* **Work item**
Below are entries. Reproduce exactly the lines between the line holding "# The C K edge of imidazole in the gas phase" and the line holding "The C K edge of one", inclusive, and only those.

* **Dataset content**

▼▼▼

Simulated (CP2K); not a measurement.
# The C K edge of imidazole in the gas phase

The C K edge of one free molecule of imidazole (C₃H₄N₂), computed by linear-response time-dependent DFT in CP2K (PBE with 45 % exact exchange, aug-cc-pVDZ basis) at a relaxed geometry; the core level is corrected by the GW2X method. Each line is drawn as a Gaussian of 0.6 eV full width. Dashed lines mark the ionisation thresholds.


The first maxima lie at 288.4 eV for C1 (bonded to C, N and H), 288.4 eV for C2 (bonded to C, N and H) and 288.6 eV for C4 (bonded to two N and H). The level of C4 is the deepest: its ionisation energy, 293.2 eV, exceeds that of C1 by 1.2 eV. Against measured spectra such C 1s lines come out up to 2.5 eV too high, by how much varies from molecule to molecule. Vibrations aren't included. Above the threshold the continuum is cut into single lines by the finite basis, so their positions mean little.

▲▲▲

* **Answer area**
# The C K edge of imidazole in the gas phase

The C K edge of one free molecule of imidazole (C₃H₄N₂), computed by linear-response time-dependent DFT in CP2K (PBE with 45 % exact exchange, aug-cc-pVDZ basis) at a relaxed geometry; the core level is corrected by the GW2X method. Each line is drawn as a Gaussian of 0.6 eV full width. Dashed lines mark the ionisation thresholds.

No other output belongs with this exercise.